= Assigned task =
Exactly retype the lines of the material from its first line to the line with "This session takes", including both.

= Exercise data =
= = = = = = =

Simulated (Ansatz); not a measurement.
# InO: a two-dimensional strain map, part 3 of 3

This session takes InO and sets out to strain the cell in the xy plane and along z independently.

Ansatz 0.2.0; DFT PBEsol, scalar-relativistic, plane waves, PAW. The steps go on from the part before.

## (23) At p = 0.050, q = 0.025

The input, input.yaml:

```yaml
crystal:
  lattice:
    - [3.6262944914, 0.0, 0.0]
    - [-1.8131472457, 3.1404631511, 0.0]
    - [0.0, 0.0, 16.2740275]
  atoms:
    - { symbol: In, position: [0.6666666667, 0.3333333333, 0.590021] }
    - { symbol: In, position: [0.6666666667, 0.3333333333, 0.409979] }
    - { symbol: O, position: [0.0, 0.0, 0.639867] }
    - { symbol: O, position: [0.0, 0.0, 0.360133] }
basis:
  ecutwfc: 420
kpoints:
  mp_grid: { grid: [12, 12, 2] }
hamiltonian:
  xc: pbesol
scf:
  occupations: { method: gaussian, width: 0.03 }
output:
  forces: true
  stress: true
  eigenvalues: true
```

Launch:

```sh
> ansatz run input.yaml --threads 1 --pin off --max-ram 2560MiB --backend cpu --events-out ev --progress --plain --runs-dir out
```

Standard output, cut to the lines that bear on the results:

= = = = = = =

= Solution =
Simulated (Ansatz); not a measurement.
# InO: a two-dimensional strain map, part 3 of 3

This session takes InO and sets out to strain the cell in the xy plane and along z independently.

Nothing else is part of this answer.